Task item: After finding the line with "- equilibrium volume per atom = 13.85 Å³/atom" in the entries below, retype exactly each line from there through the line with "Spin–orbit coupling is not included.", including that final line.

*** Stored data Section Begins ***

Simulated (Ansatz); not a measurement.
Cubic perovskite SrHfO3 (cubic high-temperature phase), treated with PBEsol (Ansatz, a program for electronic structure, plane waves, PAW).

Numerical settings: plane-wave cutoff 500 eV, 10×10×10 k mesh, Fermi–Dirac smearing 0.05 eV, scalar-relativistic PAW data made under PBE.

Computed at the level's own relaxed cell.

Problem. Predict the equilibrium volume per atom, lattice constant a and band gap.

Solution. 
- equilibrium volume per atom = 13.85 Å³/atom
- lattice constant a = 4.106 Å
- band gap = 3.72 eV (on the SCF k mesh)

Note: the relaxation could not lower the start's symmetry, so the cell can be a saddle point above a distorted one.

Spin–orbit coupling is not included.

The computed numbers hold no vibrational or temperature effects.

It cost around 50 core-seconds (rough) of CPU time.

*** Stored data Section Ends ***

Task result:
- equilibrium volume per atom = 13.85 Å³/atom
- lattice constant a = 4.106 Å
- band gap = 3.72 eV (on the SCF k mesh)

Note: the relaxation could not lower the start's symmetry, so the cell can be a saddle point above a distorted one.

Spin–orbit coupling is not included.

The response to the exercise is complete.